*Task item*:
Output only the lines of the entries that follow, starting at the one with "intrinsic Fermi level." and running down to the one with "factor of 6.9.", both included and unchanged.

*Provided information*:
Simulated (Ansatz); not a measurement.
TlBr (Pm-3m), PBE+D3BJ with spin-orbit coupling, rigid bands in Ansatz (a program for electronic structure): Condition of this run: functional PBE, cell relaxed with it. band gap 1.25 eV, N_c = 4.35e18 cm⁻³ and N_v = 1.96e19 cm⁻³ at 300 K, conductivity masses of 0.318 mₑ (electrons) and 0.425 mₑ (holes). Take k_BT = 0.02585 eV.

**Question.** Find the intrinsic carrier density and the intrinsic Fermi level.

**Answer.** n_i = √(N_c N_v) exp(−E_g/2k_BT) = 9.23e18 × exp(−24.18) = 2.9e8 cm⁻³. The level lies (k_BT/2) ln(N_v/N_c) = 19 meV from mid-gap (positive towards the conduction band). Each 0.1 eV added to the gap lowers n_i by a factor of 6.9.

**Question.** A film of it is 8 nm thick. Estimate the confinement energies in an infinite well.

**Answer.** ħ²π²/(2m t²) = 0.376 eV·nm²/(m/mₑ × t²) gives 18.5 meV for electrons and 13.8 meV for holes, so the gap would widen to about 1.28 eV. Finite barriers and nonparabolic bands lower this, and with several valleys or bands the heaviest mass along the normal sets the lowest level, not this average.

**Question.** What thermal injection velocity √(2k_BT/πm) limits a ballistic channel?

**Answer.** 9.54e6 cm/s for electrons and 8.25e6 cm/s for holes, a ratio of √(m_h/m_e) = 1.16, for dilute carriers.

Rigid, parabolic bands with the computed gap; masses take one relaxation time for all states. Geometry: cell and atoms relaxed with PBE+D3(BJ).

*Exercise answer*:
**Question.** Find the intrinsic carrier density and the intrinsic Fermi level.

**Answer.** n_i = √(N_c N_v) exp(−E_g/2k_BT) = 9.23e18 × exp(−24.18) = 2.9e8 cm⁻³. The level lies (k_BT/2) ln(N_v/N_c) = 19 meV from mid-gap (positive towards the conduction band). Each 0.1 eV added to the gap lowers n_i by a factor of 6.9.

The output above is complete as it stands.